| Work task |
Please set the lines down again exactly, from the top of the entries through the line that contains "- Spin: not polarised".

| Information |
● ● ● ●

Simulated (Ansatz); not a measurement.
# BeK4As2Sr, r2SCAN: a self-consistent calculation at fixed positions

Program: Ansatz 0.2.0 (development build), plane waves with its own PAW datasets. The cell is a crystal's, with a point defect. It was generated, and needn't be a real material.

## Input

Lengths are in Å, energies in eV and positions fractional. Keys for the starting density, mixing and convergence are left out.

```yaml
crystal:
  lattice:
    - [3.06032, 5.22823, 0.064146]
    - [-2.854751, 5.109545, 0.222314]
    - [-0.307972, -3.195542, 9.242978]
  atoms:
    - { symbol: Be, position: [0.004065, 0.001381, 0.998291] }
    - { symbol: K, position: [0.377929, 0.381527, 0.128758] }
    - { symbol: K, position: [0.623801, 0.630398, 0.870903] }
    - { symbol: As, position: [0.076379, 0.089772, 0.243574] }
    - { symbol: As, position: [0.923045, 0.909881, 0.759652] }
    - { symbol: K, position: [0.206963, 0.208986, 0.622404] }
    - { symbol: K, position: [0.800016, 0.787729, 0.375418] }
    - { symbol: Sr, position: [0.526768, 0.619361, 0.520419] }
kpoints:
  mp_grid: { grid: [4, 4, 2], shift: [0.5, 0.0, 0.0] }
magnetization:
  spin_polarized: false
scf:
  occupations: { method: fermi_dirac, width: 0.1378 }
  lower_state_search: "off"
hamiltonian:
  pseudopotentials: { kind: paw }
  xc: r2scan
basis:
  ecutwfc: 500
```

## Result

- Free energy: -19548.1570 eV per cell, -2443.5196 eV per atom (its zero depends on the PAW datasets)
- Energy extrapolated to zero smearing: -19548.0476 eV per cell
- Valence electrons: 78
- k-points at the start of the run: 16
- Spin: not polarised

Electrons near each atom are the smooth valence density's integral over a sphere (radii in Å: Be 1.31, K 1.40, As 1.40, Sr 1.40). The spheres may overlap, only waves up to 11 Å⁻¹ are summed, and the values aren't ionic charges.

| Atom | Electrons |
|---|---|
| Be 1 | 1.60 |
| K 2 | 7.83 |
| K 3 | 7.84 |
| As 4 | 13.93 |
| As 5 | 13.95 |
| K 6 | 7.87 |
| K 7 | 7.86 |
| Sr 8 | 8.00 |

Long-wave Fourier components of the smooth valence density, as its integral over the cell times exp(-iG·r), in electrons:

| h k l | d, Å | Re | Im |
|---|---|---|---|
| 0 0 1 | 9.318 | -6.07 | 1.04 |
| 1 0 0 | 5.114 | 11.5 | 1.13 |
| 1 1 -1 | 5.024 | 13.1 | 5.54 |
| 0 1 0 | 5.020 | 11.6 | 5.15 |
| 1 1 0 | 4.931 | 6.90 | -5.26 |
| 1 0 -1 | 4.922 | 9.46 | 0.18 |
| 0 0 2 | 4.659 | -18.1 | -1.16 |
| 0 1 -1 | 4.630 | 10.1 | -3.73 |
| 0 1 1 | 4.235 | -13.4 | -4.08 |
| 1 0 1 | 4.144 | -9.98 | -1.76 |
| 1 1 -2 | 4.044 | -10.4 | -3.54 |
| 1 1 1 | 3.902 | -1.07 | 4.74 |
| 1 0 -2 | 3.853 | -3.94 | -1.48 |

● ● ● ●

| Answer area |
Simulated (Ansatz); not a measurement.
# BeK4As2Sr, r2SCAN: a self-consistent calculation at fixed positions

Program: Ansatz 0.2.0 (development build), plane waves with its own PAW datasets. The cell is a crystal's, with a point defect. It was generated, and needn't be a real material.

## Input

Lengths are in Å, energies in eV and positions fractional. Keys for the starting density, mixing and convergence are left out.

```yaml
crystal:
  lattice:
    - [3.06032, 5.22823, 0.064146]
    - [-2.854751, 5.109545, 0.222314]
    - [-0.307972, -3.195542, 9.242978]
  atoms:
    - { symbol: Be, position: [0.004065, 0.001381, 0.998291] }
    - { symbol: K, position: [0.377929, 0.381527, 0.128758] }
    - { symbol: K, position: [0.623801, 0.630398, 0.870903] }
    - { symbol: As, position: [0.076379, 0.089772, 0.243574] }
    - { symbol: As, position: [0.923045, 0.909881, 0.759652] }
    - { symbol: K, position: [0.206963, 0.208986, 0.622404] }
    - { symbol: K, position: [0.800016, 0.787729, 0.375418] }
    - { symbol: Sr, position: [0.526768, 0.619361, 0.520419] }
kpoints:
  mp_grid: { grid: [4, 4, 2], shift: [0.5, 0.0, 0.0] }
magnetization:
  spin_polarized: false
scf:
  occupations: { method: fermi_dirac, width: 0.1378 }
  lower_state_search: "off"
hamiltonian:
  pseudopotentials: { kind: paw }
  xc: r2scan
basis:
  ecutwfc: 500
```

## Result

- Free energy: -19548.1570 eV per cell, -2443.5196 eV per atom (its zero depends on the PAW datasets)
- Energy extrapolated to zero smearing: -19548.0476 eV per cell
- Valence electrons: 78
- k-points at the start of the run: 16
- Spin: not polarised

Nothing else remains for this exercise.